BRIEF>
Each line of the data must be copied exactly.

RECORDS PROVIDED>
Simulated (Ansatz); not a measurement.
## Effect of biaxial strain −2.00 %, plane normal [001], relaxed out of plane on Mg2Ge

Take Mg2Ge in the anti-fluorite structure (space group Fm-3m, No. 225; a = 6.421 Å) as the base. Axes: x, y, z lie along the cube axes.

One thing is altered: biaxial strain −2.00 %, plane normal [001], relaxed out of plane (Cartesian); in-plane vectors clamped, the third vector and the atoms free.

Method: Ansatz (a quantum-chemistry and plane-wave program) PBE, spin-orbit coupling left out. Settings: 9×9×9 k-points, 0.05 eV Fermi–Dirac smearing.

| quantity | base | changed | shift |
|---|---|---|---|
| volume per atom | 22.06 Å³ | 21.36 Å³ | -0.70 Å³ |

SOLUTION>
Simulated (Ansatz); not a measurement.
## Effect of biaxial strain −2.00 %, plane normal [001], relaxed out of plane on Mg2Ge

Take Mg2Ge in the anti-fluorite structure (space group Fm-3m, No. 225; a = 6.421 Å) as the base. Axes: x, y, z lie along the cube axes.

One thing is altered: biaxial strain −2.00 %, plane normal [001], relaxed out of plane (Cartesian); in-plane vectors clamped, the third vector and the atoms free.

Method: Ansatz (a quantum-chemistry and plane-wave program) PBE, spin-orbit coupling left out. Settings: 9×9×9 k-points, 0.05 eV Fermi–Dirac smearing.

| quantity | base | changed | shift |
|---|---|---|---|
| volume per atom | 22.06 Å³ | 21.36 Å³ | -0.70 Å³ |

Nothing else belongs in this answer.